**Available data**
━━━

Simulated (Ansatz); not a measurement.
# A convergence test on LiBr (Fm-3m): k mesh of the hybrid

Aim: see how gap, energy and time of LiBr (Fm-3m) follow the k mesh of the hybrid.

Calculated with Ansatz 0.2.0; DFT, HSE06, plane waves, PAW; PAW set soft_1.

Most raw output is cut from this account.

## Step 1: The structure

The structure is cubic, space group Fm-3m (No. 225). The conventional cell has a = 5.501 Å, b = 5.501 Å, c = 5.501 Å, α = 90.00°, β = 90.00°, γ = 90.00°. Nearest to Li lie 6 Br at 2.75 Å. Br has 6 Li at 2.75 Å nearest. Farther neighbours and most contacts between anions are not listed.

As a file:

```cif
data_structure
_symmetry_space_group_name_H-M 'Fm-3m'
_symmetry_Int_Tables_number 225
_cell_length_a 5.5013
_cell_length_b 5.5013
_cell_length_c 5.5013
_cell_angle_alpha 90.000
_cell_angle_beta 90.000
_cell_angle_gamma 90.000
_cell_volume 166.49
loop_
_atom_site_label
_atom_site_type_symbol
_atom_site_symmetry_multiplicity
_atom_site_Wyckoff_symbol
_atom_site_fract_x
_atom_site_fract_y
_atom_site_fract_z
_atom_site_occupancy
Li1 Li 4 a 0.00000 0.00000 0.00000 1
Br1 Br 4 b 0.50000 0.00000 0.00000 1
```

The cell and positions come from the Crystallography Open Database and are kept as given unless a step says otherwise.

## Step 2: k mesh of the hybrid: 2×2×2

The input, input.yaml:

━━━

Scan the listing above for the line that has "# A convergence", then copy exactly from that line through the line that has "## Step 1: The structure".

**Your solution**
# A convergence test on LiBr (Fm-3m): k mesh of the hybrid

Aim: see how gap, energy and time of LiBr (Fm-3m) follow the k mesh of the hybrid.

Calculated with Ansatz 0.2.0; DFT, HSE06, plane waves, PAW; PAW set soft_1.

Most raw output is cut from this account.

## Step 1: The structure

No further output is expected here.